Assigned task: Exactly the lines from the opening of the data through the line containing "Problem. Is this" should be reproduced, please, with nothing added.

Dataset records:
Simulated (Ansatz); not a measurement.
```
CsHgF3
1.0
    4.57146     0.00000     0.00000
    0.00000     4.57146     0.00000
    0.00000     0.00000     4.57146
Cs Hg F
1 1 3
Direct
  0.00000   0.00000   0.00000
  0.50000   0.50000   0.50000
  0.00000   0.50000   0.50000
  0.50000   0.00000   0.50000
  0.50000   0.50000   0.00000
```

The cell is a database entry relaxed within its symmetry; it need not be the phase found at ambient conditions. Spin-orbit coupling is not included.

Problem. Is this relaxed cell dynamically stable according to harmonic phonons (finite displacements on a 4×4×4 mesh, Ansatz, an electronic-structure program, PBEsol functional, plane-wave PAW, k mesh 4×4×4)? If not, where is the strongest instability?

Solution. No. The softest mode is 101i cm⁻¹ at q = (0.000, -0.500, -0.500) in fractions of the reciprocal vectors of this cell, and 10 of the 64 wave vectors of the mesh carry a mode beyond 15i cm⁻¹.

Task output:
Simulated (Ansatz); not a measurement.
```
CsHgF3
1.0
    4.57146     0.00000     0.00000
    0.00000     4.57146     0.00000
    0.00000     0.00000     4.57146
Cs Hg F
1 1 3
Direct
  0.00000   0.00000   0.00000
  0.50000   0.50000   0.50000
  0.00000   0.50000   0.50000
  0.50000   0.00000   0.50000
  0.50000   0.50000   0.00000
```

The cell is a database entry relaxed within its symmetry; it need not be the phase found at ambient conditions. Spin-orbit coupling is not included.

Problem. Is this relaxed cell dynamically stable according to harmonic phonons (finite displacements on a 4×4×4 mesh, Ansatz, an electronic-structure program, PBEsol functional, plane-wave PAW, k mesh 4×4×4)? If not, where is the strongest instability?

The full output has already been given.